##### Supplied records
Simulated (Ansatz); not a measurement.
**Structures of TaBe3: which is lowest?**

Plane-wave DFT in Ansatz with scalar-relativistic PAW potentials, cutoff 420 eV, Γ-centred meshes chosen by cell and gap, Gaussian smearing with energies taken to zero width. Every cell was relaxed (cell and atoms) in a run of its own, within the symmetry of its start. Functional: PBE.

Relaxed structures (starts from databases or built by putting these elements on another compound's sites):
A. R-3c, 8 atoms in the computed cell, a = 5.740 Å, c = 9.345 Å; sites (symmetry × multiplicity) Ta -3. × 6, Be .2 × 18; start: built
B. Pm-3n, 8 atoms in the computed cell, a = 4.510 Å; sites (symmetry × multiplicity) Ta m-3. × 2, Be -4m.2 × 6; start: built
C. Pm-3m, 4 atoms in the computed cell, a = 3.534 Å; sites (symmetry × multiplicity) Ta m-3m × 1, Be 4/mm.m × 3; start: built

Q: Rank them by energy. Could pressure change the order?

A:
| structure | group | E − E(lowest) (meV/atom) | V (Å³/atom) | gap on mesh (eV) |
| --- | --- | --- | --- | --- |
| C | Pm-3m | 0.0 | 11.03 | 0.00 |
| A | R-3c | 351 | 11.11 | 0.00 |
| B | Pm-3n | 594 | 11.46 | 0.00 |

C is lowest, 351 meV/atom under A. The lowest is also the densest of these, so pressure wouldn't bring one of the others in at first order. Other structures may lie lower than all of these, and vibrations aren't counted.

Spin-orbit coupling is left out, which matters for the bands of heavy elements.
##########

Work request
Could you restate word for word the lines above, from the one that contains "Q: Rank them" through the one that contains "C is lowest, 351", and no others?

Answer section
Q: Rank them by energy. Could pressure change the order?

A:
| structure | group | E − E(lowest) (meV/atom) | V (Å³/atom) | gap on mesh (eV) |
| --- | --- | --- | --- | --- |
| C | Pm-3m | 0.0 | 11.03 | 0.00 |
| A | R-3c | 351 | 11.11 | 0.00 |
| B | Pm-3n | 594 | 11.46 | 0.00 |

C is lowest, 351 meV/atom under A. The lowest is also the densest of these, so pressure wouldn't bring one of the others in at first order. Other structures may lie lower than all of these, and vibrations aren't counted.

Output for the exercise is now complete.